(BRIEF) In the listing that follows, the range to quote begins at the line that has "Method: GFN2-xTB geometry" and ends after the line that has "Which geometry has the lower energy?"; quote it verbatim and add nothing.

+===+
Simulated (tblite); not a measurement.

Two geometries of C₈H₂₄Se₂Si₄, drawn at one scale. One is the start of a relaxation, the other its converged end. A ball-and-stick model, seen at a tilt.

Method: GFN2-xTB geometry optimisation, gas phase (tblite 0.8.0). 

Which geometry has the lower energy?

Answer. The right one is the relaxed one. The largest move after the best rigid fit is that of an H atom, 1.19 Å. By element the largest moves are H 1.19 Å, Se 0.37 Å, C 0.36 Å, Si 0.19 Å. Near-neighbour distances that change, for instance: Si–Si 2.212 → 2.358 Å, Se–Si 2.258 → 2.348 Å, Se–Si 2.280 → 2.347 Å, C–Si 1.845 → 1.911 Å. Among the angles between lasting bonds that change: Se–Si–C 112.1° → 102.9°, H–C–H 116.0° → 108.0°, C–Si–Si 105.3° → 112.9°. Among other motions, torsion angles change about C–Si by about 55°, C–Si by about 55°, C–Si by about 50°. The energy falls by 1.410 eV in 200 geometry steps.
+===+

(REPLY)
Method: GFN2-xTB geometry optimisation, gas phase (tblite 0.8.0). 

Which geometry has the lower energy?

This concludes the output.